#### [Requirement]
Your task is to quote the listing below exactly, beginning with its first line and ending on the line bearing "Calculations: Kohn–Sham DFT".

#### [Data provided]
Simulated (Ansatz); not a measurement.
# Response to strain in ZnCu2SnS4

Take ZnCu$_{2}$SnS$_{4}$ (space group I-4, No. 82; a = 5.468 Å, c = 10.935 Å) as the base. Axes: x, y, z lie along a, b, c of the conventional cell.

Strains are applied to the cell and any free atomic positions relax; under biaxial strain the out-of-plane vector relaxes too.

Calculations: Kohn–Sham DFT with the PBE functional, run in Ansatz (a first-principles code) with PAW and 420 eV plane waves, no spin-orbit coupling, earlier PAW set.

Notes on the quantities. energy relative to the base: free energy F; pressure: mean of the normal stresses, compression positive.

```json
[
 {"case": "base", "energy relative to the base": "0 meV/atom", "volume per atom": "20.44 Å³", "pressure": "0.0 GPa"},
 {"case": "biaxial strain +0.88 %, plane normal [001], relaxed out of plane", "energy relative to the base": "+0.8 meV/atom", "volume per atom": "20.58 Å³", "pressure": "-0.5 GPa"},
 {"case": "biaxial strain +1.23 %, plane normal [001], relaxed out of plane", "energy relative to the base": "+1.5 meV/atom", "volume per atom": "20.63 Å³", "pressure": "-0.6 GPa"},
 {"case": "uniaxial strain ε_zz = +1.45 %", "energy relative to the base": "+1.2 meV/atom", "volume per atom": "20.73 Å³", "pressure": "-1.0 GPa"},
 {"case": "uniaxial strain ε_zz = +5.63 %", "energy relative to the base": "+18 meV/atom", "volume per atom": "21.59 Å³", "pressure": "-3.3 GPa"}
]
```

#### [Your response]
Simulated (Ansatz); not a measurement.
# Response to strain in ZnCu2SnS4

Take ZnCu$_{2}$SnS$_{4}$ (space group I-4, No. 82; a = 5.468 Å, c = 10.935 Å) as the base. Axes: x, y, z lie along a, b, c of the conventional cell.

Strains are applied to the cell and any free atomic positions relax; under biaxial strain the out-of-plane vector relaxes too.

Calculations: Kohn–Sham DFT with the PBE functional, run in Ansatz (a first-principles code) with PAW and 420 eV plane waves, no spin-orbit coupling, earlier PAW set.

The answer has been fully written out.